WORK ITEM
Output the data as it stands. Each line must match exactly.

────────

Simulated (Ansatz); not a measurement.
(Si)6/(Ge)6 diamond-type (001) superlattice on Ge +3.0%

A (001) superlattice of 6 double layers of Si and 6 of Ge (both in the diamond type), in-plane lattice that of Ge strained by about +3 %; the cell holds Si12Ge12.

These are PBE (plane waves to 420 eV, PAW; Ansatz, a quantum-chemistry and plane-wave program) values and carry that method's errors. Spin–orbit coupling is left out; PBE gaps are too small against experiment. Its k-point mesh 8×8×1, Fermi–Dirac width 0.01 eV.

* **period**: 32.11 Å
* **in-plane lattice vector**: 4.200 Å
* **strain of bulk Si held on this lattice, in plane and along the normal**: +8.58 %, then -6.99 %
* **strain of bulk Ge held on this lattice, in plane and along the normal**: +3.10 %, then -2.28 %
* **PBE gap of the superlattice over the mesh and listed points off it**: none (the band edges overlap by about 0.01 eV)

────────

TASK OUTPUT
Simulated (Ansatz); not a measurement.
(Si)6/(Ge)6 diamond-type (001) superlattice on Ge +3.0%

A (001) superlattice of 6 double layers of Si and 6 of Ge (both in the diamond type), in-plane lattice that of Ge strained by about +3 %; the cell holds Si12Ge12.

These are PBE (plane waves to 420 eV, PAW; Ansatz, a quantum-chemistry and plane-wave program) values and carry that method's errors. Spin–orbit coupling is left out; PBE gaps are too small against experiment. Its k-point mesh 8×8×1, Fermi–Dirac width 0.01 eV.

* **period**: 32.11 Å
* **in-plane lattice vector**: 4.200 Å
* **strain of bulk Si held on this lattice, in plane and along the normal**: +8.58 %, then -6.99 %
* **strain of bulk Ge held on this lattice, in plane and along the normal**: +3.10 %, then -2.28 %
* **PBE gap of the superlattice over the mesh and listed points off it**: none (the band edges overlap by about 0.01 eV)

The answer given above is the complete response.